Work order: Using the records below, give again exactly the lines from the line that contains "As it starts;" through the line that contains "The geometry before (left) and after (right).", both ends included, and only those.

Recorded data:
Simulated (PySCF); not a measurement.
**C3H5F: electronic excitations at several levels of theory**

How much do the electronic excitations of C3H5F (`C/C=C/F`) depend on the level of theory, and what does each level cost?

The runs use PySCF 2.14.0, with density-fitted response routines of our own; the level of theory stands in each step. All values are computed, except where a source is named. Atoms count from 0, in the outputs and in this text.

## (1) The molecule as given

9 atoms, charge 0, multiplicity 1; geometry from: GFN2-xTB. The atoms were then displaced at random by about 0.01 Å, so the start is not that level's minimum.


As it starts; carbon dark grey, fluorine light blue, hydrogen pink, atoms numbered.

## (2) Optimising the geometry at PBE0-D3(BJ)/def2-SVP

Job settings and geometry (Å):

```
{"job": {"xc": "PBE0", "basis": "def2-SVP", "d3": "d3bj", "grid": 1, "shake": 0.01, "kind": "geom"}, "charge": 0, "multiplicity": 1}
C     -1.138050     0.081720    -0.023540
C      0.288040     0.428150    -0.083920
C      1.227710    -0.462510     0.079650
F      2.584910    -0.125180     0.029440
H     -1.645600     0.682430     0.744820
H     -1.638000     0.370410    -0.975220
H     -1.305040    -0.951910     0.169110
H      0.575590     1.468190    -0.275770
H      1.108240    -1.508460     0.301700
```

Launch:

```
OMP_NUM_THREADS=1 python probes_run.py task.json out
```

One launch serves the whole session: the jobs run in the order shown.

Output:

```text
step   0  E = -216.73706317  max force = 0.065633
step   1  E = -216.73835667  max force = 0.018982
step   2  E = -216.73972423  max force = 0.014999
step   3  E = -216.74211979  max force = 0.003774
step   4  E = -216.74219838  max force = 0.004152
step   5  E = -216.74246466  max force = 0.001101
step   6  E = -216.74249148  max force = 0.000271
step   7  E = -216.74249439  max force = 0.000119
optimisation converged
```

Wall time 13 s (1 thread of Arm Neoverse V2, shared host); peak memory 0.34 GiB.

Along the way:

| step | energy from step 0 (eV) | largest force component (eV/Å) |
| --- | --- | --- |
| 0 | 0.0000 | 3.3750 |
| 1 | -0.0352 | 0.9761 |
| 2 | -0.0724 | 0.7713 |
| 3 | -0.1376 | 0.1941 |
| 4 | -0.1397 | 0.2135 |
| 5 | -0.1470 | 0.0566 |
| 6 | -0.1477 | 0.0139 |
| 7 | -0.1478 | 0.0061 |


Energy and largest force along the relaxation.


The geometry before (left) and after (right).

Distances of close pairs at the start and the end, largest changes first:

Written solution:
As it starts; carbon dark grey, fluorine light blue, hydrogen pink, atoms numbered.

## (2) Optimising the geometry at PBE0-D3(BJ)/def2-SVP

Job settings and geometry (Å):

```
{"job": {"xc": "PBE0", "basis": "def2-SVP", "d3": "d3bj", "grid": 1, "shake": 0.01, "kind": "geom"}, "charge": 0, "multiplicity": 1}
C     -1.138050     0.081720    -0.023540
C      0.288040     0.428150    -0.083920
C      1.227710    -0.462510     0.079650
F      2.584910    -0.125180     0.029440
H     -1.645600     0.682430     0.744820
H     -1.638000     0.370410    -0.975220
H     -1.305040    -0.951910     0.169110
H      0.575590     1.468190    -0.275770
H      1.108240    -1.508460     0.301700
```

Launch:

```
OMP_NUM_THREADS=1 python probes_run.py task.json out
```

One launch serves the whole session: the jobs run in the order shown.

Output:

```text
step   0  E = -216.73706317  max force = 0.065633
step   1  E = -216.73835667  max force = 0.018982
step   2  E = -216.73972423  max force = 0.014999
step   3  E = -216.74211979  max force = 0.003774
step   4  E = -216.74219838  max force = 0.004152
step   5  E = -216.74246466  max force = 0.001101
step   6  E = -216.74249148  max force = 0.000271
step   7  E = -216.74249439  max force = 0.000119
optimisation converged
```

Wall time 13 s (1 thread of Arm Neoverse V2, shared host); peak memory 0.34 GiB.

Along the way:

| step | energy from step 0 (eV) | largest force component (eV/Å) |
| --- | --- | --- |
| 0 | 0.0000 | 3.3750 |
| 1 | -0.0352 | 0.9761 |
| 2 | -0.0724 | 0.7713 |
| 3 | -0.1376 | 0.1941 |
| 4 | -0.1397 | 0.2135 |
| 5 | -0.1470 | 0.0566 |
| 6 | -0.1477 | 0.0139 |
| 7 | -0.1478 | 0.0061 |


Energy and largest force along the relaxation.


The geometry before (left) and after (right).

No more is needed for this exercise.